__Data extract__
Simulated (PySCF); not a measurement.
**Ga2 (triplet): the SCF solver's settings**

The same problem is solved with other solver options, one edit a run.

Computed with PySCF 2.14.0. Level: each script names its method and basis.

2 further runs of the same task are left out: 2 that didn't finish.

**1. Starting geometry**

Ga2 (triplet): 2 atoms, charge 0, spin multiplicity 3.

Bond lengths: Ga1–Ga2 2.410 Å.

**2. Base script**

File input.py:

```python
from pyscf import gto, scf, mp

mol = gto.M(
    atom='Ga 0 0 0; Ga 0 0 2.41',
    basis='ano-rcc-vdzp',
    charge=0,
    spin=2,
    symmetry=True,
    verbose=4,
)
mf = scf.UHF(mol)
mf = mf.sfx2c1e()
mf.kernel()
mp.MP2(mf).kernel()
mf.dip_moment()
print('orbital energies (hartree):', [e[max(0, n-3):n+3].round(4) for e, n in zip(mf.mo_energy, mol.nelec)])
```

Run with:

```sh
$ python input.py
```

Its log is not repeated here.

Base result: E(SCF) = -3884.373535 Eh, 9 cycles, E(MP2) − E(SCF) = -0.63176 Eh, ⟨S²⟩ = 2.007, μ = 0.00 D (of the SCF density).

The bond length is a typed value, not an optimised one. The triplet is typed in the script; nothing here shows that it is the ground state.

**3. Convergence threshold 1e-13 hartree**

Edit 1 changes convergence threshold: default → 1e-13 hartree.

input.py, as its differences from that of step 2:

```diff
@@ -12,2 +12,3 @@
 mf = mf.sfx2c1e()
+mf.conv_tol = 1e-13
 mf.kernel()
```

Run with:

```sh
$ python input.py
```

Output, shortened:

__Work order__
Taking the listing above as the source, transcribe only the lines starting at the line with "Base result: E(SCF)" and going through the line with "Edit 1 changes", unaltered and with both ends included.

__Worked solution__
Base result: E(SCF) = -3884.373535 Eh, 9 cycles, E(MP2) − E(SCF) = -0.63176 Eh, ⟨S²⟩ = 2.007, μ = 0.00 D (of the SCF density).

The bond length is a typed value, not an optimised one. The triplet is typed in the script; nothing here shows that it is the ground state.

**3. Convergence threshold 1e-13 hartree**

Edit 1 changes convergence threshold: default → 1e-13 hartree.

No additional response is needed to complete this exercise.